-- -- --

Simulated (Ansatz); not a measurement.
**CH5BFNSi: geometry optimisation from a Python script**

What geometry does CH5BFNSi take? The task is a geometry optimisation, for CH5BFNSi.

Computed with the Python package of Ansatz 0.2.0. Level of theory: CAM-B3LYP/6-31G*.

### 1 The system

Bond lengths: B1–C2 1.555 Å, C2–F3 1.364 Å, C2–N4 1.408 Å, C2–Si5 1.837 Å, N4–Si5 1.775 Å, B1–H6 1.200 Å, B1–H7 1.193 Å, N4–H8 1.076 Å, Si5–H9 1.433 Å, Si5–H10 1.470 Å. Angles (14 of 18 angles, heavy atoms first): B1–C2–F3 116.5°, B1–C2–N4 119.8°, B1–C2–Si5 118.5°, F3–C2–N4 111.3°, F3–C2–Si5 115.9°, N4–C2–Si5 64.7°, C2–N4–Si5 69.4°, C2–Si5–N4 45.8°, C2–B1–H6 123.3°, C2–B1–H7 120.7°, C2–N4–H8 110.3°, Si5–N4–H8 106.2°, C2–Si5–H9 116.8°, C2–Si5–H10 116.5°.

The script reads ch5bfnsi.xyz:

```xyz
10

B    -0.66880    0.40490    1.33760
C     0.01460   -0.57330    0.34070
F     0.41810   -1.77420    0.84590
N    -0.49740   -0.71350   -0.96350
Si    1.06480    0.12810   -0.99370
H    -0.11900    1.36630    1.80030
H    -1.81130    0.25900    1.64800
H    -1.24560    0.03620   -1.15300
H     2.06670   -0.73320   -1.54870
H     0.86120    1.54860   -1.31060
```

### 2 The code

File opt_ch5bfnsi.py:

-- -- --

Assigned task:
Among the lines above, repeat exactly those from the line with "What geometry does" to the line with "### 1 The system", counting both ends.

Answer section:
What geometry does CH5BFNSi take? The task is a geometry optimisation, for CH5BFNSi.

Computed with the Python package of Ansatz 0.2.0. Level of theory: CAM-B3LYP/6-31G*.

### 1 The system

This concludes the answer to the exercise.